### TASK ITEM
Set down every record exactly as it appears.

### DATA UNDER STUDY
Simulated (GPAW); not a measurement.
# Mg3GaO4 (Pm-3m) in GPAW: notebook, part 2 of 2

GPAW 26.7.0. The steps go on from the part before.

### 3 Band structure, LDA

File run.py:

### EXERCISE OUTPUT
Simulated (GPAW); not a measurement.
# Mg3GaO4 (Pm-3m) in GPAW: notebook, part 2 of 2

GPAW 26.7.0. The steps go on from the part before.

### 3 Band structure, LDA

File run.py:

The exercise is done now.